Required action: Look below for the line containing "- Valence electrons: 140"; from there through the line containing "1 | 12.18 |", both lines included, please set down each line exactly and nothing else.

Given records:
BEGIN

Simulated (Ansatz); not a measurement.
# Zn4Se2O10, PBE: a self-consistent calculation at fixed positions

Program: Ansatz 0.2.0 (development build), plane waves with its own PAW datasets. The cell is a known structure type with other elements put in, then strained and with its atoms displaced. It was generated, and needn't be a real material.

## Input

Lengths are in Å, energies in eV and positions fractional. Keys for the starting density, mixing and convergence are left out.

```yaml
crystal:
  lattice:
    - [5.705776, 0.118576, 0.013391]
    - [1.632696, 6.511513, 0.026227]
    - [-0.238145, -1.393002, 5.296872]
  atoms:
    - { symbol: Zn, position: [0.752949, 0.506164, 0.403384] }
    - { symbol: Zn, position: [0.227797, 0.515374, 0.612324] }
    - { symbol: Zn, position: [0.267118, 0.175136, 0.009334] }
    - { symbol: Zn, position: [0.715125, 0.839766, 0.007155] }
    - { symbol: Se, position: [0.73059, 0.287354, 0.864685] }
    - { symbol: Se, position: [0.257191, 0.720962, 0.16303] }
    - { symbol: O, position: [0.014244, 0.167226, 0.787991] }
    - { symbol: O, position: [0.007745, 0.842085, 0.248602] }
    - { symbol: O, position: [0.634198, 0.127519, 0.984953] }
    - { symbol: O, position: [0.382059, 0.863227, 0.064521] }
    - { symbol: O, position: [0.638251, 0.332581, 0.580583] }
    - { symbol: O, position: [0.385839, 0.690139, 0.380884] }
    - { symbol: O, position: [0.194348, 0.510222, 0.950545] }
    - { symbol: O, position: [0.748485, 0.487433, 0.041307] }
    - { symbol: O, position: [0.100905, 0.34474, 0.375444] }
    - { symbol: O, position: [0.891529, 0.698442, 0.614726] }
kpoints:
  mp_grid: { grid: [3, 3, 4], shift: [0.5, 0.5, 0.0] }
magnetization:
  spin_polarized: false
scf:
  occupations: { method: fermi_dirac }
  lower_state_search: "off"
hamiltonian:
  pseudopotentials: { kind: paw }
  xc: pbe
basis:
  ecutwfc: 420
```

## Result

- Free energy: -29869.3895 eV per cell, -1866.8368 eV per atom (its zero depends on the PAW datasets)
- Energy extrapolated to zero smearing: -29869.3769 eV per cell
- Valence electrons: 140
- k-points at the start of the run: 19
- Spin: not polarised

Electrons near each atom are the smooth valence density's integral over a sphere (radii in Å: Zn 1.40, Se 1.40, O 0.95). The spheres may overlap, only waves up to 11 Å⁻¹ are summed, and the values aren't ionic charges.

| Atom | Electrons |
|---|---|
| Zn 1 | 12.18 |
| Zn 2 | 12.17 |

END

Response:
- Valence electrons: 140
- k-points at the start of the run: 19
- Spin: not polarised

Electrons near each atom are the smooth valence density's integral over a sphere (radii in Å: Zn 1.40, Se 1.40, O 0.95). The spheres may overlap, only waves up to 11 Å⁻¹ are summed, and the values aren't ionic charges.

| Atom | Electrons |
|---|---|
| Zn 1 | 12.18 |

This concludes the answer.